### MATERIAL PROVIDED
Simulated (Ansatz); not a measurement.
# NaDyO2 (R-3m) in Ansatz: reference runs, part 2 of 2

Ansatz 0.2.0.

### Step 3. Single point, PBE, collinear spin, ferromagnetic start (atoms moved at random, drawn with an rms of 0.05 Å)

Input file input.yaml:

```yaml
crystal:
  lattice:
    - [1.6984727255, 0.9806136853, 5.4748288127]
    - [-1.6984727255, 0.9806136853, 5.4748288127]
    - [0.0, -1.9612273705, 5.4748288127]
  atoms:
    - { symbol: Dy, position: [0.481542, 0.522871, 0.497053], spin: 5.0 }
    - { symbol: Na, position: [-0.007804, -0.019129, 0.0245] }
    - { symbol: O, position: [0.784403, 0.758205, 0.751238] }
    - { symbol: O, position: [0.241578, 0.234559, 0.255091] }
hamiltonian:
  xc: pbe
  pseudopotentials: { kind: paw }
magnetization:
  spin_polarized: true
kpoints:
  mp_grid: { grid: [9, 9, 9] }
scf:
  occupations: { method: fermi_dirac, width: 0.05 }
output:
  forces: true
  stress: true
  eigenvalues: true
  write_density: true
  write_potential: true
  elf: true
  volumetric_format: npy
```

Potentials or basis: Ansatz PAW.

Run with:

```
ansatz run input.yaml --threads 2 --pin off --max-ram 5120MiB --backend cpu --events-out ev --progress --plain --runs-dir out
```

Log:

### WORK ITEM
The answer should be all the entries, restated with no word changed.

### EXERCISE RESULT
Simulated (Ansatz); not a measurement.
# NaDyO2 (R-3m) in Ansatz: reference runs, part 2 of 2

Ansatz 0.2.0.

### Step 3. Single point, PBE, collinear spin, ferromagnetic start (atoms moved at random, drawn with an rms of 0.05 Å)

Input file input.yaml:

```yaml
crystal:
  lattice:
    - [1.6984727255, 0.9806136853, 5.4748288127]
    - [-1.6984727255, 0.9806136853, 5.4748288127]
    - [0.0, -1.9612273705, 5.4748288127]
  atoms:
    - { symbol: Dy, position: [0.481542, 0.522871, 0.497053], spin: 5.0 }
    - { symbol: Na, position: [-0.007804, -0.019129, 0.0245] }
    - { symbol: O, position: [0.784403, 0.758205, 0.751238] }
    - { symbol: O, position: [0.241578, 0.234559, 0.255091] }
hamiltonian:
  xc: pbe
  pseudopotentials: { kind: paw }
magnetization:
  spin_polarized: true
kpoints:
  mp_grid: { grid: [9, 9, 9] }
scf:
  occupations: { method: fermi_dirac, width: 0.05 }
output:
  forces: true
  stress: true
  eigenvalues: true
  write_density: true
  write_potential: true
  elf: true
  volumetric_format: npy
```

Potentials or basis: Ansatz PAW.

Run with:

```
ansatz run input.yaml --threads 2 --pin off --max-ram 5120MiB --backend cpu --events-out ev --progress --plain --runs-dir out
```

Log:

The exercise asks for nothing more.